§ ASSIGNMENT
Print the listing below in full. Alter nothing.

*** Block opens ***

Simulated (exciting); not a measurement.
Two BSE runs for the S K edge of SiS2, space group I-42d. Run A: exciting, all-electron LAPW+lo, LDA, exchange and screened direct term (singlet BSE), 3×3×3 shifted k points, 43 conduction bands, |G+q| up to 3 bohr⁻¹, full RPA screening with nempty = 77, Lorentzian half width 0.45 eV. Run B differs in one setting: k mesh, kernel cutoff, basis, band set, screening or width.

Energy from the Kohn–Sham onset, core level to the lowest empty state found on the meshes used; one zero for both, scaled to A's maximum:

*** Block closes ***

§ RESPONSE AREA
Simulated (exciting); not a measurement.
Two BSE runs for the S K edge of SiS2, space group I-42d. Run A: exciting, all-electron LAPW+lo, LDA, exchange and screened direct term (singlet BSE), 3×3×3 shifted k points, 43 conduction bands, |G+q| up to 3 bohr⁻¹, full RPA screening with nempty = 77, Lorentzian half width 0.45 eV. Run B differs in one setting: k mesh, kernel cutoff, basis, band set, screening or width.

Energy from the Kohn–Sham onset, core level to the lowest empty state found on the meshes used; one zero for both, scaled to A's maximum:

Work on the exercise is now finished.